> _Record extracts_:
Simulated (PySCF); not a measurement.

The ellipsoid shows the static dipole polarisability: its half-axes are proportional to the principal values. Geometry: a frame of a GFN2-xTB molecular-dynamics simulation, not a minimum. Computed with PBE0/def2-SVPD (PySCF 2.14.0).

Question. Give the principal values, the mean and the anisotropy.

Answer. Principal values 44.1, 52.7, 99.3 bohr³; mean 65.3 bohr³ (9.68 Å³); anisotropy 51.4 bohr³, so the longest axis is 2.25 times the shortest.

> _Work order_: Please copy out every entry word for word.

> _Solution_:
Simulated (PySCF); not a measurement.

The ellipsoid shows the static dipole polarisability: its half-axes are proportional to the principal values. Geometry: a frame of a GFN2-xTB molecular-dynamics simulation, not a minimum. Computed with PBE0/def2-SVPD (PySCF 2.14.0).

Question. Give the principal values, the mean and the anisotropy.

Answer. Principal values 44.1, 52.7, 99.3 bohr³; mean 65.3 bohr³ (9.68 Å³); anisotropy 51.4 bohr³, so the longest axis is 2.25 times the shortest.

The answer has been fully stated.